§ WORK ORDER
The answer should consist solely of the lines from the first one below through the line containing "Method: DFT LDA, scalar-relativistic, plane", copied exactly.

§ DATA SECTION
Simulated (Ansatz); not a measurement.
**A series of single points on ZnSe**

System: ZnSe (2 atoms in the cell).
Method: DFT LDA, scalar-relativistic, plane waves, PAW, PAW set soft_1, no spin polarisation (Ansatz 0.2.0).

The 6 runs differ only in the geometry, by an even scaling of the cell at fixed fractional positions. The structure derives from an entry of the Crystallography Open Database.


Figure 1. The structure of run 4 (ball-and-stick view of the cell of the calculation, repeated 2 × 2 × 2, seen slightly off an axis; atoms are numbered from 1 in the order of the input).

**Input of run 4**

§ RESPONSE
Simulated (Ansatz); not a measurement.
**A series of single points on ZnSe**

System: ZnSe (2 atoms in the cell).
Method: DFT LDA, scalar-relativistic, plane waves, PAW, PAW set soft_1, no spin polarisation (Ansatz 0.2.0).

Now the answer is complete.